# [Extracted entries]
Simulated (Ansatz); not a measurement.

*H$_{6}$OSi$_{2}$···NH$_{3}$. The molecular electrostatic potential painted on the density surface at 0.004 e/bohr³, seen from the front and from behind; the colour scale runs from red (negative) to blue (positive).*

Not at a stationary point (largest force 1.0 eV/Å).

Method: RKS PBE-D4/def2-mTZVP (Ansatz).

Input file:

# [Activity]
An exact copy of every record is needed.

# [Result]
Simulated (Ansatz); not a measurement.

*H$_{6}$OSi$_{2}$···NH$_{3}$. The molecular electrostatic potential painted on the density surface at 0.004 e/bohr³, seen from the front and from behind; the colour scale runs from red (negative) to blue (positive).*

Not at a stationary point (largest force 1.0 eV/Å).

Method: RKS PBE-D4/def2-mTZVP (Ansatz).

Input file:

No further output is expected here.